- EXERCISE: In exact form, please repeat the records from their opening line down to the line with "(θ (°), log₁₀", including that line.

- ENTRIES SHOWN:
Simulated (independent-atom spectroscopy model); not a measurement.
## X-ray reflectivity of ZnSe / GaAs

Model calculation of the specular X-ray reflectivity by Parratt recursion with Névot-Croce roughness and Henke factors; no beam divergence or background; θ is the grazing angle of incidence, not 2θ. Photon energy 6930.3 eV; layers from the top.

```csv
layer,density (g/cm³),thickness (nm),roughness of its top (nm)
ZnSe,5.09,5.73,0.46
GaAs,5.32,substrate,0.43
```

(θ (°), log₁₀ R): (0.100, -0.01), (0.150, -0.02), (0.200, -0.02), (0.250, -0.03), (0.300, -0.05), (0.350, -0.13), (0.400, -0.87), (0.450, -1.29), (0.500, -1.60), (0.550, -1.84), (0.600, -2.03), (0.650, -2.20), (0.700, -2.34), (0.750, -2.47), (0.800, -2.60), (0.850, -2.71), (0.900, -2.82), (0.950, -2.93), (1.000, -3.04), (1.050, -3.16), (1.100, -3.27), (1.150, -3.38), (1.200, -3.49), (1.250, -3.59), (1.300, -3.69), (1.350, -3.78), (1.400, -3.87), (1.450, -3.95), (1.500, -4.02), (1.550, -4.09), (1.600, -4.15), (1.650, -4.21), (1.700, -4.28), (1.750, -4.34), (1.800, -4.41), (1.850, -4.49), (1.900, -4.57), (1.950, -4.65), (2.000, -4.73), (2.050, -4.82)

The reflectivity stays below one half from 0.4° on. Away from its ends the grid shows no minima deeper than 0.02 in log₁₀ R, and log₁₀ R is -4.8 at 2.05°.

- ANSWER AREA:
Simulated (independent-atom spectroscopy model); not a measurement.
## X-ray reflectivity of ZnSe / GaAs

Model calculation of the specular X-ray reflectivity by Parratt recursion with Névot-Croce roughness and Henke factors; no beam divergence or background; θ is the grazing angle of incidence, not 2θ. Photon energy 6930.3 eV; layers from the top.

```csv
layer,density (g/cm³),thickness (nm),roughness of its top (nm)
ZnSe,5.09,5.73,0.46
GaAs,5.32,substrate,0.43
```

(θ (°), log₁₀ R): (0.100, -0.01), (0.150, -0.02), (0.200, -0.02), (0.250, -0.03), (0.300, -0.05), (0.350, -0.13), (0.400, -0.87), (0.450, -1.29), (0.500, -1.60), (0.550, -1.84), (0.600, -2.03), (0.650, -2.20), (0.700, -2.34), (0.750, -2.47), (0.800, -2.60), (0.850, -2.71), (0.900, -2.82), (0.950, -2.93), (1.000, -3.04), (1.050, -3.16), (1.100, -3.27), (1.150, -3.38), (1.200, -3.49), (1.250, -3.59), (1.300, -3.69), (1.350, -3.78), (1.400, -3.87), (1.450, -3.95), (1.500, -4.02), (1.550, -4.09), (1.600, -4.15), (1.650, -4.21), (1.700, -4.28), (1.750, -4.34), (1.800, -4.41), (1.850, -4.49), (1.900, -4.57), (1.950, -4.65), (2.000, -4.73), (2.050, -4.82)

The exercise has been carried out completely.